# Work item:
When the line containing "mesh | 4 × 4 × 2 |" appears in the entries below, begin printing there and stop after the line containing "Potentials or basis: VASP"; print each of those lines exactly and no other line.

================================

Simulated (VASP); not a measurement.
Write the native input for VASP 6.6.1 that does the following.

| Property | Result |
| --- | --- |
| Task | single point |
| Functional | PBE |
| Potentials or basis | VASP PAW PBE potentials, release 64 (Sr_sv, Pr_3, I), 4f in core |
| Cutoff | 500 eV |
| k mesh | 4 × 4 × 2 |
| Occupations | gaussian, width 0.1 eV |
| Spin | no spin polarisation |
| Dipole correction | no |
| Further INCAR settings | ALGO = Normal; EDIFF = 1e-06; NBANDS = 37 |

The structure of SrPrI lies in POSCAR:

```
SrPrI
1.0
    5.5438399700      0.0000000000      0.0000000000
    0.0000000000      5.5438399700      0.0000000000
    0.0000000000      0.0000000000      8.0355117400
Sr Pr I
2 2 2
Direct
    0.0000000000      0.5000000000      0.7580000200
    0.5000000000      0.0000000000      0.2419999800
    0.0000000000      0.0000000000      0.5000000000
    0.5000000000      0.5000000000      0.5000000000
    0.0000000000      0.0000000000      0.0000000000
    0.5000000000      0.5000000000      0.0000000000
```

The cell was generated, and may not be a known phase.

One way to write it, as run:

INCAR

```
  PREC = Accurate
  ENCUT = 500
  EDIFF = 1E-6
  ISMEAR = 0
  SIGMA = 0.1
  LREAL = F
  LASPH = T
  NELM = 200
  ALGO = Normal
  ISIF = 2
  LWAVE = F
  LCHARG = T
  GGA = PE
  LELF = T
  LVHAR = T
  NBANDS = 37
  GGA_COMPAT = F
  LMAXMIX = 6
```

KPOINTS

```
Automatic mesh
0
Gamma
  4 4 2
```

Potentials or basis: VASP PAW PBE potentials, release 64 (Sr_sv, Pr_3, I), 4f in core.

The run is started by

================================

# Response:
| k mesh | 4 × 4 × 2 |
| Occupations | gaussian, width 0.1 eV |
| Spin | no spin polarisation |
| Dipole correction | no |
| Further INCAR settings | ALGO = Normal; EDIFF = 1e-06; NBANDS = 37 |

The structure of SrPrI lies in POSCAR:

```
SrPrI
1.0
    5.5438399700      0.0000000000      0.0000000000
    0.0000000000      5.5438399700      0.0000000000
    0.0000000000      0.0000000000      8.0355117400
Sr Pr I
2 2 2
Direct
    0.0000000000      0.5000000000      0.7580000200
    0.5000000000      0.0000000000      0.2419999800
    0.0000000000      0.0000000000      0.5000000000
    0.5000000000      0.5000000000      0.5000000000
    0.0000000000      0.0000000000      0.0000000000
    0.5000000000      0.5000000000      0.0000000000
```

The cell was generated, and may not be a known phase.

One way to write it, as run:

INCAR

```
  PREC = Accurate
  ENCUT = 500
  EDIFF = 1E-6
  ISMEAR = 0
  SIGMA = 0.1
  LREAL = F
  LASPH = T
  NELM = 200
  ALGO = Normal
  ISIF = 2
  LWAVE = F
  LCHARG = T
  GGA = PE
  LELF = T
  LVHAR = T
  NBANDS = 37
  GGA_COMPAT = F
  LMAXMIX = 6
```

KPOINTS

```
Automatic mesh
0
Gamma
  4 4 2
```

Potentials or basis: VASP PAW PBE potentials, release 64 (Sr_sv, Pr_3, I), 4f in core.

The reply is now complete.